The expected answer holds every line from the first line of the data below through the line containing "Problem. Write an", exactly as written, and no other line.

•••

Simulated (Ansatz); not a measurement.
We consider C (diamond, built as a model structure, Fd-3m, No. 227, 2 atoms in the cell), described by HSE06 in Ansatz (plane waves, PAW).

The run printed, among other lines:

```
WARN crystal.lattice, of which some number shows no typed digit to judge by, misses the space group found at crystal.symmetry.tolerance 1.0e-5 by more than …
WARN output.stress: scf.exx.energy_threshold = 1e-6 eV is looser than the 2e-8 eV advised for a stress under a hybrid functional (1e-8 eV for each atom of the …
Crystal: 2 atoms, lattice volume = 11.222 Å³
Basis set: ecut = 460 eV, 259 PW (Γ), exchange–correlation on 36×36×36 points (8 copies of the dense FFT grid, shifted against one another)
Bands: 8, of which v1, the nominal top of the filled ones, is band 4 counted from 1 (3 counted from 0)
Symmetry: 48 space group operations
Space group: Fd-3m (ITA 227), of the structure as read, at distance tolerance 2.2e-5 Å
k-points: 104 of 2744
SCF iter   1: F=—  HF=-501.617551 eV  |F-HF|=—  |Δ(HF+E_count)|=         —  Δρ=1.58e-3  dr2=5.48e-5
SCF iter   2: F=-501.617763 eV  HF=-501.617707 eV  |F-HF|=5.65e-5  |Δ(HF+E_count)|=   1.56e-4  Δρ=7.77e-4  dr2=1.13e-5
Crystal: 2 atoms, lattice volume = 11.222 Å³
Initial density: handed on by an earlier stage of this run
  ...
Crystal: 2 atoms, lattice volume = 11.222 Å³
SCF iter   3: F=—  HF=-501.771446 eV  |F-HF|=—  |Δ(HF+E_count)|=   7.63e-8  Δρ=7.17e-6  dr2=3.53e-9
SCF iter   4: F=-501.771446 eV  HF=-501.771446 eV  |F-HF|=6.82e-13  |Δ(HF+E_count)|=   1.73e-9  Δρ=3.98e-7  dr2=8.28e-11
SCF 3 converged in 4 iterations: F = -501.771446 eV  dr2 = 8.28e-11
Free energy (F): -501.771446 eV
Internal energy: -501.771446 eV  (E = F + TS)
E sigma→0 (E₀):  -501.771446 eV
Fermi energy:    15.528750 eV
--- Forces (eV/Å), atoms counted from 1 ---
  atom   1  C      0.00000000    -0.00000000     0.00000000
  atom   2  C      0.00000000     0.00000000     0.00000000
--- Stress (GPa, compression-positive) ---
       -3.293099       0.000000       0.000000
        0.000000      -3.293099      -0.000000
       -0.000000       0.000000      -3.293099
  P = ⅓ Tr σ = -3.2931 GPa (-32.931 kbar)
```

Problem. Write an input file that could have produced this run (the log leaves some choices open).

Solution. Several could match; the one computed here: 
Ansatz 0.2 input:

•••

### Problem solution
Simulated (Ansatz); not a measurement.
We consider C (diamond, built as a model structure, Fd-3m, No. 227, 2 atoms in the cell), described by HSE06 in Ansatz (plane waves, PAW).

The run printed, among other lines:

```
WARN crystal.lattice, of which some number shows no typed digit to judge by, misses the space group found at crystal.symmetry.tolerance 1.0e-5 by more than …
WARN output.stress: scf.exx.energy_threshold = 1e-6 eV is looser than the 2e-8 eV advised for a stress under a hybrid functional (1e-8 eV for each atom of the …
Crystal: 2 atoms, lattice volume = 11.222 Å³
Basis set: ecut = 460 eV, 259 PW (Γ), exchange–correlation on 36×36×36 points (8 copies of the dense FFT grid, shifted against one another)
Bands: 8, of which v1, the nominal top of the filled ones, is band 4 counted from 1 (3 counted from 0)
Symmetry: 48 space group operations
Space group: Fd-3m (ITA 227), of the structure as read, at distance tolerance 2.2e-5 Å
k-points: 104 of 2744
SCF iter   1: F=—  HF=-501.617551 eV  |F-HF|=—  |Δ(HF+E_count)|=         —  Δρ=1.58e-3  dr2=5.48e-5
SCF iter   2: F=-501.617763 eV  HF=-501.617707 eV  |F-HF|=5.65e-5  |Δ(HF+E_count)|=   1.56e-4  Δρ=7.77e-4  dr2=1.13e-5
Crystal: 2 atoms, lattice volume = 11.222 Å³
Initial density: handed on by an earlier stage of this run
  ...
Crystal: 2 atoms, lattice volume = 11.222 Å³
SCF iter   3: F=—  HF=-501.771446 eV  |F-HF|=—  |Δ(HF+E_count)|=   7.63e-8  Δρ=7.17e-6  dr2=3.53e-9
SCF iter   4: F=-501.771446 eV  HF=-501.771446 eV  |F-HF|=6.82e-13  |Δ(HF+E_count)|=   1.73e-9  Δρ=3.98e-7  dr2=8.28e-11
SCF 3 converged in 4 iterations: F = -501.771446 eV  dr2 = 8.28e-11
Free energy (F): -501.771446 eV
Internal energy: -501.771446 eV  (E = F + TS)
E sigma→0 (E₀):  -501.771446 eV
Fermi energy:    15.528750 eV
--- Forces (eV/Å), atoms counted from 1 ---
  atom   1  C      0.00000000    -0.00000000     0.00000000
  atom   2  C      0.00000000     0.00000000     0.00000000
--- Stress (GPa, compression-positive) ---
       -3.293099       0.000000       0.000000
        0.000000      -3.293099      -0.000000
       -0.000000       0.000000      -3.293099
  P = ⅓ Tr σ = -3.2931 GPa (-32.931 kbar)
```

Problem. Write an input file that could have produced this run (the log leaves some choices open).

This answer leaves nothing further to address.